Action item:
Keep to one stretch of the data below, the lines from the one with "Spin-spin couplings: revPBE/def2-TZVPP**" up to and including the one with "Level: revPBE/def2-TZVPP indirect", and return that stretch exactly.

Dataset excerpts:
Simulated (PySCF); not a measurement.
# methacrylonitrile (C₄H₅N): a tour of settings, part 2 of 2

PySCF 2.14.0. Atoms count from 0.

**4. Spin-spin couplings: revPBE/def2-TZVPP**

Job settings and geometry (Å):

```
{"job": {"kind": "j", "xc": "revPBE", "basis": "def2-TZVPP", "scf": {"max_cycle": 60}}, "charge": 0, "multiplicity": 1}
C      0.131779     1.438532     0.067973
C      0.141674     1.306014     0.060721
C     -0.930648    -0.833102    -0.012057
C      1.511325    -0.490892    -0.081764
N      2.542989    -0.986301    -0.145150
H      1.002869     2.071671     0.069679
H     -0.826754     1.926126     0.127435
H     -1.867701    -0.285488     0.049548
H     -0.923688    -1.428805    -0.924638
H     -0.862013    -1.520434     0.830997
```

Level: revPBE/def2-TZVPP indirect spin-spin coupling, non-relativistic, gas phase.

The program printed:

Reply:
**4. Spin-spin couplings: revPBE/def2-TZVPP**

Job settings and geometry (Å):

```
{"job": {"kind": "j", "xc": "revPBE", "basis": "def2-TZVPP", "scf": {"max_cycle": 60}}, "charge": 0, "multiplicity": 1}
C      0.131779     1.438532     0.067973
C      0.141674     1.306014     0.060721
C     -0.930648    -0.833102    -0.012057
C      1.511325    -0.490892    -0.081764
N      2.542989    -0.986301    -0.145150
H      1.002869     2.071671     0.069679
H     -0.826754     1.926126     0.127435
H     -1.867701    -0.285488     0.049548
H     -0.923688    -1.428805    -0.924638
H     -0.862013    -1.520434     0.830997
```

Level: revPBE/def2-TZVPP indirect spin-spin coupling, non-relativistic, gas phase.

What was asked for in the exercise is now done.